MATERIAL SUPPLIED
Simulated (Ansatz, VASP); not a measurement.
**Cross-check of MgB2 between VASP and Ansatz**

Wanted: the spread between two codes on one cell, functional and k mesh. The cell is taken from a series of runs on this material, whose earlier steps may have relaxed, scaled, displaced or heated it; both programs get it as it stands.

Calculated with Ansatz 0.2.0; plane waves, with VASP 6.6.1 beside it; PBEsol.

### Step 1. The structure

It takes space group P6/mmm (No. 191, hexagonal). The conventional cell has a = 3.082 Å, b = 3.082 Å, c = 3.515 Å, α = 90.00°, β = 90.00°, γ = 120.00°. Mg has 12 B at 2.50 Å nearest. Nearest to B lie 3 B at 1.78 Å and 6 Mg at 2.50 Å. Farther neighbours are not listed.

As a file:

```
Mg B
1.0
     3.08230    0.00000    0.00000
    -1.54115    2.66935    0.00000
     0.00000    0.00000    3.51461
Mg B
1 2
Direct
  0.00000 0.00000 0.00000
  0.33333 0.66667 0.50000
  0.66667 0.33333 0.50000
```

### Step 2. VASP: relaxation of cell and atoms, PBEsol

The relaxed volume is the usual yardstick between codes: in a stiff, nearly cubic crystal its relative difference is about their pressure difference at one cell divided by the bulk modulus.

BRIEF
Going down the listing above, begin printing at the line with "### Step 1. The structure" and finish with the line with "### Step 2.", exactly as they appear.

YOUR SOLUTION
### Step 1. The structure

It takes space group P6/mmm (No. 191, hexagonal). The conventional cell has a = 3.082 Å, b = 3.082 Å, c = 3.515 Å, α = 90.00°, β = 90.00°, γ = 120.00°. Mg has 12 B at 2.50 Å nearest. Nearest to B lie 3 B at 1.78 Å and 6 Mg at 2.50 Å. Farther neighbours are not listed.

As a file:

```
Mg B
1.0
     3.08230    0.00000    0.00000
    -1.54115    2.66935    0.00000
     0.00000    0.00000    3.51461
Mg B
1 2
Direct
  0.00000 0.00000 0.00000
  0.33333 0.66667 0.50000
  0.66667 0.33333 0.50000
```

### Step 2. VASP: relaxation of cell and atoms, PBEsol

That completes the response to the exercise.